- **Assigned task**
Within the records below is a range that opens at the line with "2 | 13.11 |" and closes at the line with "10 | 5.79 |". Return that range word for word, both ends included, and only that range.

- **The data**
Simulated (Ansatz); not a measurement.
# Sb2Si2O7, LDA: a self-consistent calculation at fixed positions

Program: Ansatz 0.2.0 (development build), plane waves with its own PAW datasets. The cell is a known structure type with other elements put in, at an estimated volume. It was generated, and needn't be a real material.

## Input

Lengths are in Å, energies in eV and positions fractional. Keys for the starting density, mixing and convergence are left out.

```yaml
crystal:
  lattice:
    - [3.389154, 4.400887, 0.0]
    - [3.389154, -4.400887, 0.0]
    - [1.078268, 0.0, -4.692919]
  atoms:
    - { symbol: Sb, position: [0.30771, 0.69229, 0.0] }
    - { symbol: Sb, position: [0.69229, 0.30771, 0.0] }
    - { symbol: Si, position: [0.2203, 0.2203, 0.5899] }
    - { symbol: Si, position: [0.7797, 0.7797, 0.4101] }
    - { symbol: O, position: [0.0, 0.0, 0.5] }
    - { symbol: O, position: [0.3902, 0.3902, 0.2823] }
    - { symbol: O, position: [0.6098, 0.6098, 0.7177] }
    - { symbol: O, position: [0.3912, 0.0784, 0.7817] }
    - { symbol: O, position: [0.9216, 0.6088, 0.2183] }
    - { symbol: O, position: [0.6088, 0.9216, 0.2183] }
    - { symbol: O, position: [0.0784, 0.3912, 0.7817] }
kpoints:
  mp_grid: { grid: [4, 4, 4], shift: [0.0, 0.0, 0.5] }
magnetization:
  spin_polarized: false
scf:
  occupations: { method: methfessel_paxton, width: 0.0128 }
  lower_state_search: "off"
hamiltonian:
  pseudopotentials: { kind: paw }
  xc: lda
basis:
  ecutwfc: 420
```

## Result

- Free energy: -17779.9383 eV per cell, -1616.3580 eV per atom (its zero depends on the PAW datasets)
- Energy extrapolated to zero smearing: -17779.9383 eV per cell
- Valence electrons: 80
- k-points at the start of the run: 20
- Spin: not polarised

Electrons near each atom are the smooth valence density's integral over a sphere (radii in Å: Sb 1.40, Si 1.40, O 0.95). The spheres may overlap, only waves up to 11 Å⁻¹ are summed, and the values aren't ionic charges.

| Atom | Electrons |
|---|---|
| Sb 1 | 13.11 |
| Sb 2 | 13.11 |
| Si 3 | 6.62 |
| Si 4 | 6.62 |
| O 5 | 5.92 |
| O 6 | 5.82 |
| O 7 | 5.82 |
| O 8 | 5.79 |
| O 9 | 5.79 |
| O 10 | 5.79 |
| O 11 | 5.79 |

- **Your solution**
| Sb 2 | 13.11 |
| Si 3 | 6.62 |
| Si 4 | 6.62 |
| O 5 | 5.92 |
| O 6 | 5.82 |
| O 7 | 5.82 |
| O 8 | 5.79 |
| O 9 | 5.79 |
| O 10 | 5.79 |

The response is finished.